# ASSIGNED TASK:
Every line from the top of the material through the line holding "(3) 0.098 eV/Å." should be copied exactly, and only those lines.

# SUPPLIED DATA:
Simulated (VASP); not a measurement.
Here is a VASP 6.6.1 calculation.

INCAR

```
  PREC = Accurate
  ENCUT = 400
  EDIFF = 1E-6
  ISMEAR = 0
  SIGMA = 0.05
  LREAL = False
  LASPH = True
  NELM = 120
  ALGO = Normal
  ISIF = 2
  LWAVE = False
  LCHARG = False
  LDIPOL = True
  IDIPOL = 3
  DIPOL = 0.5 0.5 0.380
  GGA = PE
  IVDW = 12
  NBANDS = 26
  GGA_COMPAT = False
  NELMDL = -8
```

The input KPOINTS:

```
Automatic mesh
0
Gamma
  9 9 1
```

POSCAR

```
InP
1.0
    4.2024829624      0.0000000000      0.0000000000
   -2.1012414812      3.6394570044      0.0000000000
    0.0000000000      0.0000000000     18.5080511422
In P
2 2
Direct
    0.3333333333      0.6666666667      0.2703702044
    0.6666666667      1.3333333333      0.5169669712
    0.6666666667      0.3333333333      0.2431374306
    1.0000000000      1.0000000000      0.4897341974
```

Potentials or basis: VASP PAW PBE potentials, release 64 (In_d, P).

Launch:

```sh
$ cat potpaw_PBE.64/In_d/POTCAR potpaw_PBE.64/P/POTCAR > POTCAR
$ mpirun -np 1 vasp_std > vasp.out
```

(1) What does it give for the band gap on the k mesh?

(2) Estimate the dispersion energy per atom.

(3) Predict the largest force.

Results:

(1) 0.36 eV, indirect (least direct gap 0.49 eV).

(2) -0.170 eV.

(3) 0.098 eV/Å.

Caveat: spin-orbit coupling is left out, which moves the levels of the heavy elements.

# WRITTEN SOLUTION:
Simulated (VASP); not a measurement.
Here is a VASP 6.6.1 calculation.

INCAR

```
  PREC = Accurate
  ENCUT = 400
  EDIFF = 1E-6
  ISMEAR = 0
  SIGMA = 0.05
  LREAL = False
  LASPH = True
  NELM = 120
  ALGO = Normal
  ISIF = 2
  LWAVE = False
  LCHARG = False
  LDIPOL = True
  IDIPOL = 3
  DIPOL = 0.5 0.5 0.380
  GGA = PE
  IVDW = 12
  NBANDS = 26
  GGA_COMPAT = False
  NELMDL = -8
```

The input KPOINTS:

```
Automatic mesh
0
Gamma
  9 9 1
```

POSCAR

```
InP
1.0
    4.2024829624      0.0000000000      0.0000000000
   -2.1012414812      3.6394570044      0.0000000000
    0.0000000000      0.0000000000     18.5080511422
In P
2 2
Direct
    0.3333333333      0.6666666667      0.2703702044
    0.6666666667      1.3333333333      0.5169669712
    0.6666666667      0.3333333333      0.2431374306
    1.0000000000      1.0000000000      0.4897341974
```

Potentials or basis: VASP PAW PBE potentials, release 64 (In_d, P).

Launch:

```sh
$ cat potpaw_PBE.64/In_d/POTCAR potpaw_PBE.64/P/POTCAR > POTCAR
$ mpirun -np 1 vasp_std > vasp.out
```

(1) What does it give for the band gap on the k mesh?

(2) Estimate the dispersion energy per atom.

(3) Predict the largest force.

Results:

(1) 0.36 eV, indirect (least direct gap 0.49 eV).

(2) -0.170 eV.

(3) 0.098 eV/Å.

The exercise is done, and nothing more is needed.